> **ENTRIES SUPPLIED**:
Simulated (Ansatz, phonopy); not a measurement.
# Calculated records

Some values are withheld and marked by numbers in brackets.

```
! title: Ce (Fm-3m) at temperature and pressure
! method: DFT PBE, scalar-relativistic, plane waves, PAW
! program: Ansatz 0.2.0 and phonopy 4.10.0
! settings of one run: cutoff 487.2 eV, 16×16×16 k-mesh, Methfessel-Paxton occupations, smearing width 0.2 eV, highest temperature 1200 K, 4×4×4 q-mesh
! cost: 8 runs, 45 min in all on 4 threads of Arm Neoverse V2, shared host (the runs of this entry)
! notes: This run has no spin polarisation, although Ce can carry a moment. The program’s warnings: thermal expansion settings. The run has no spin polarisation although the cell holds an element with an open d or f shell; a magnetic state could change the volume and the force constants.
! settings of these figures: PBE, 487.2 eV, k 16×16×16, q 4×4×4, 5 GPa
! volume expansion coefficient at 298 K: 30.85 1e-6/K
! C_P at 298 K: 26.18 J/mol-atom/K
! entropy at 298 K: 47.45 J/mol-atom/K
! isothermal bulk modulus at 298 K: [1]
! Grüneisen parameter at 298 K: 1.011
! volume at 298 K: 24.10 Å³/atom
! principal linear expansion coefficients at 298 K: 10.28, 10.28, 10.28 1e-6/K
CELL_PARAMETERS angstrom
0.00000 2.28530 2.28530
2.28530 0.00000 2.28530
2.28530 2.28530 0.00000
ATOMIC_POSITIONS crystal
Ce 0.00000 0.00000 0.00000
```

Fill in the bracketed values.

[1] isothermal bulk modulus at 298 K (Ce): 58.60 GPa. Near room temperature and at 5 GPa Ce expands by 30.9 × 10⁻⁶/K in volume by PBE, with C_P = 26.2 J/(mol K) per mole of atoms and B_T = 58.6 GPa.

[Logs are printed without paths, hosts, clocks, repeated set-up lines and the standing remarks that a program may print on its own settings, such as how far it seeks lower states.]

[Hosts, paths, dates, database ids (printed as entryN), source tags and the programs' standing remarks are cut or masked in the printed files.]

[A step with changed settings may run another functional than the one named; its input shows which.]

> **WORK ITEM**:
Up to and including the line with "Fill in the bracketed values.", output each line of the entries above exactly, starting from the first.

> **REPLY**:
Simulated (Ansatz, phonopy); not a measurement.
# Calculated records

Some values are withheld and marked by numbers in brackets.

```
! title: Ce (Fm-3m) at temperature and pressure
! method: DFT PBE, scalar-relativistic, plane waves, PAW
! program: Ansatz 0.2.0 and phonopy 4.10.0
! settings of one run: cutoff 487.2 eV, 16×16×16 k-mesh, Methfessel-Paxton occupations, smearing width 0.2 eV, highest temperature 1200 K, 4×4×4 q-mesh
! cost: 8 runs, 45 min in all on 4 threads of Arm Neoverse V2, shared host (the runs of this entry)
! notes: This run has no spin polarisation, although Ce can carry a moment. The program’s warnings: thermal expansion settings. The run has no spin polarisation although the cell holds an element with an open d or f shell; a magnetic state could change the volume and the force constants.
! settings of these figures: PBE, 487.2 eV, k 16×16×16, q 4×4×4, 5 GPa
! volume expansion coefficient at 298 K: 30.85 1e-6/K
! C_P at 298 K: 26.18 J/mol-atom/K
! entropy at 298 K: 47.45 J/mol-atom/K
! isothermal bulk modulus at 298 K: [1]
! Grüneisen parameter at 298 K: 1.011
! volume at 298 K: 24.10 Å³/atom
! principal linear expansion coefficients at 298 K: 10.28, 10.28, 10.28 1e-6/K
CELL_PARAMETERS angstrom
0.00000 2.28530 2.28530
2.28530 0.00000 2.28530
2.28530 2.28530 0.00000
ATOMIC_POSITIONS crystal
Ce 0.00000 0.00000 0.00000
```

Fill in the bracketed values.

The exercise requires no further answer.